== Dataset entries ==
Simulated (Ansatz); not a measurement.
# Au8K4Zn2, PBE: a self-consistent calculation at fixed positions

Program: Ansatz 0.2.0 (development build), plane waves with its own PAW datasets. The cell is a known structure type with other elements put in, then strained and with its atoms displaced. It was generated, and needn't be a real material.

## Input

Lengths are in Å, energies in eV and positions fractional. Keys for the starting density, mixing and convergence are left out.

== Exercise ==
Your reply must consist of the entire listing, repeated word for word.

== Response area ==
Simulated (Ansatz); not a measurement.
# Au8K4Zn2, PBE: a self-consistent calculation at fixed positions

Program: Ansatz 0.2.0 (development build), plane waves with its own PAW datasets. The cell is a known structure type with other elements put in, then strained and with its atoms displaced. It was generated, and needn't be a real material.

## Input

Lengths are in Å, energies in eV and positions fractional. Keys for the starting density, mixing and convergence are left out.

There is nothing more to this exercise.